--- Work item ---
The full set of records must be set down verbatim.

--- Supplied information ---
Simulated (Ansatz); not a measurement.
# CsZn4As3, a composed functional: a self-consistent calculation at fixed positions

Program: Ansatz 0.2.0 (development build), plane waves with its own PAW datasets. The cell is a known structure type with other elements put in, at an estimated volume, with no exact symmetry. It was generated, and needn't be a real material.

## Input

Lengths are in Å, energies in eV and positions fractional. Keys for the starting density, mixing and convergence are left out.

--- Your solution ---
Simulated (Ansatz); not a measurement.
# CsZn4As3, a composed functional: a self-consistent calculation at fixed positions

Program: Ansatz 0.2.0 (development build), plane waves with its own PAW datasets. The cell is a known structure type with other elements put in, at an estimated volume, with no exact symmetry. It was generated, and needn't be a real material.

## Input

Lengths are in Å, energies in eV and positions fractional. Keys for the starting density, mixing and convergence are left out.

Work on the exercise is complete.